Entries provided:
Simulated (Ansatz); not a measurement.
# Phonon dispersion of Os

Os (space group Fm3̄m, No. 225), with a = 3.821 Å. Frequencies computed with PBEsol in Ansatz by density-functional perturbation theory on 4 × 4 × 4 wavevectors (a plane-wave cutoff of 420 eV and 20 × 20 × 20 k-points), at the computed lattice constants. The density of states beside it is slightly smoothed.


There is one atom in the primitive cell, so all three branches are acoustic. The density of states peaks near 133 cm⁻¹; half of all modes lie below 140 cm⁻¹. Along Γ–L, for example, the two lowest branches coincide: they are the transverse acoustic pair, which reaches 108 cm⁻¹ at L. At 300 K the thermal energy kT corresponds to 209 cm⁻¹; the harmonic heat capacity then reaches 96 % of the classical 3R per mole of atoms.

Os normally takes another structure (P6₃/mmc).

Work request: Transcribe the full listing. Change nothing.

Reply:
Simulated (Ansatz); not a measurement.
# Phonon dispersion of Os

Os (space group Fm3̄m, No. 225), with a = 3.821 Å. Frequencies computed with PBEsol in Ansatz by density-functional perturbation theory on 4 × 4 × 4 wavevectors (a plane-wave cutoff of 420 eV and 20 × 20 × 20 k-points), at the computed lattice constants. The density of states beside it is slightly smoothed.


There is one atom in the primitive cell, so all three branches are acoustic. The density of states peaks near 133 cm⁻¹; half of all modes lie below 140 cm⁻¹. Along Γ–L, for example, the two lowest branches coincide: they are the transverse acoustic pair, which reaches 108 cm⁻¹ at L. At 300 K the thermal energy kT corresponds to 209 cm⁻¹; the harmonic heat capacity then reaches 96 % of the classical 3R per mole of atoms.

Os normally takes another structure (P6₃/mmc).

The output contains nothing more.